**Work task:** The whole of the data is to be duplicated precisely.

**Data:**
==*==

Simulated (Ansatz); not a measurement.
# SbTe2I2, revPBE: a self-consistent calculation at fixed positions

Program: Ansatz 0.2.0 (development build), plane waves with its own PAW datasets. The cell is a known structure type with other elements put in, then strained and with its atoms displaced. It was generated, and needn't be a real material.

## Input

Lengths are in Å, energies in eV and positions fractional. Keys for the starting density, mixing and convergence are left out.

==*==

**Written solution:**
Simulated (Ansatz); not a measurement.
# SbTe2I2, revPBE: a self-consistent calculation at fixed positions

Program: Ansatz 0.2.0 (development build), plane waves with its own PAW datasets. The cell is a known structure type with other elements put in, then strained and with its atoms displaced. It was generated, and needn't be a real material.

## Input

Lengths are in Å, energies in eV and positions fractional. Keys for the starting density, mixing and convergence are left out.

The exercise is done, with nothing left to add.